Information provided =
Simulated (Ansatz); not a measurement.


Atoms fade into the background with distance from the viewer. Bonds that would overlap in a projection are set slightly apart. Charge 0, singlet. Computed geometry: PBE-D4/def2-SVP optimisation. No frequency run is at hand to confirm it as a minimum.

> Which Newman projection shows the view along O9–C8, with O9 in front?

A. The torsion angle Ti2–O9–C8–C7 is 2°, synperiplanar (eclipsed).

Activity = Write out the entire listing exactly.

Exercise solution =
Simulated (Ansatz); not a measurement.


Atoms fade into the background with distance from the viewer. Bonds that would overlap in a projection are set slightly apart. Charge 0, singlet. Computed geometry: PBE-D4/def2-SVP optimisation. No frequency run is at hand to confirm it as a minimum.

> Which Newman projection shows the view along O9–C8, with O9 in front?

A. The torsion angle Ti2–O9–C8–C7 is 2°, synperiplanar (eclipsed).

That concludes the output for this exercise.